* _Assignment_
The whole listing that follows should be printed again, unchanged.

* _The data_
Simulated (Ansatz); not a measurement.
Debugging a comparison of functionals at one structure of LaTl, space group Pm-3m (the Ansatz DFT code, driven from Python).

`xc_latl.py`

* _Response area_
Simulated (Ansatz); not a measurement.
Debugging a comparison of functionals at one structure of LaTl, space group Pm-3m (the Ansatz DFT code, driven from Python).

`xc_latl.py`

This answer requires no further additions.